------ DATA PROVIDED

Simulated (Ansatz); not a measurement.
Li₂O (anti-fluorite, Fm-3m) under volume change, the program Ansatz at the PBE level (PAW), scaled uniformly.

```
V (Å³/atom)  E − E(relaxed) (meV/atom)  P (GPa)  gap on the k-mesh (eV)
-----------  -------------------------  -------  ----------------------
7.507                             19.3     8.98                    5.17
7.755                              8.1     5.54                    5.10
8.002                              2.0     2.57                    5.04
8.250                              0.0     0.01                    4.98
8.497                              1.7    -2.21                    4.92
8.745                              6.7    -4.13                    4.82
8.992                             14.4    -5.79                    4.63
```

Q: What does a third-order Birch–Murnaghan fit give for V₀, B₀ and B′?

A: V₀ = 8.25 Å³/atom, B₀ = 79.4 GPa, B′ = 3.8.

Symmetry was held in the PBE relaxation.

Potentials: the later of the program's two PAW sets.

------------

## ACTION ITEM
Return the lines exactly as they stand, please. Start at the top of the material and finish with the line where "Symmetry was held in the PBE relaxation." appears.

## YOUR SOLUTION
Simulated (Ansatz); not a measurement.
Li₂O (anti-fluorite, Fm-3m) under volume change, the program Ansatz at the PBE level (PAW), scaled uniformly.

```
V (Å³/atom)  E − E(relaxed) (meV/atom)  P (GPa)  gap on the k-mesh (eV)
-----------  -------------------------  -------  ----------------------
7.507                             19.3     8.98                    5.17
7.755                              8.1     5.54                    5.10
8.002                              2.0     2.57                    5.04
8.250                              0.0     0.01                    4.98
8.497                              1.7    -2.21                    4.92
8.745                              6.7    -4.13                    4.82
8.992                             14.4    -5.79                    4.63
```

Q: What does a third-order Birch–Murnaghan fit give for V₀, B₀ and B′?

A: V₀ = 8.25 Å³/atom, B₀ = 79.4 GPa, B′ = 3.8.

Symmetry was held in the PBE relaxation.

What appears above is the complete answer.